Given the records below, would you repeat exactly the lines that begin at the one containing "GHz [PBE0-D3(BJ)/def2-SVP] |" and end at the one containing "H) ppm [GIAO B3LYP/pcSseg-1] |", inclusive?

+ + +
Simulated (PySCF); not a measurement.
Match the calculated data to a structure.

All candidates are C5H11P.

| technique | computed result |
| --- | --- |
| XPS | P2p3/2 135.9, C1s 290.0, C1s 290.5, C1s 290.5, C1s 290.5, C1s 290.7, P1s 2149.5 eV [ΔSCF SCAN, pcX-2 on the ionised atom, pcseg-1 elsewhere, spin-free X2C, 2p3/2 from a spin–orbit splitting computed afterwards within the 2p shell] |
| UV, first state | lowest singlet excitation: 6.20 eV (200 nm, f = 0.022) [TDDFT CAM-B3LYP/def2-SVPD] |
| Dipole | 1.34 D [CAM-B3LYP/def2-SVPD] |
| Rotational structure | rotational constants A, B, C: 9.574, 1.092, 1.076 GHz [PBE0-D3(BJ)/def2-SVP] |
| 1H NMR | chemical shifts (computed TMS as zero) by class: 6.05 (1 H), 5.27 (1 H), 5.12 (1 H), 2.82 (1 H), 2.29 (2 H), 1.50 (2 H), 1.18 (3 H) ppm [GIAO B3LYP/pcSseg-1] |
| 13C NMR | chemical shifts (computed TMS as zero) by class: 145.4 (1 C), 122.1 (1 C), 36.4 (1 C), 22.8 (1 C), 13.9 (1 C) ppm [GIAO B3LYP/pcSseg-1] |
+ + +

• Task result
| Rotational structure | rotational constants A, B, C: 9.574, 1.092, 1.076 GHz [PBE0-D3(BJ)/def2-SVP] |
| 1H NMR | chemical shifts (computed TMS as zero) by class: 6.05 (1 H), 5.27 (1 H), 5.12 (1 H), 2.82 (1 H), 2.29 (2 H), 1.50 (2 H), 1.18 (3 H) ppm [GIAO B3LYP/pcSseg-1] |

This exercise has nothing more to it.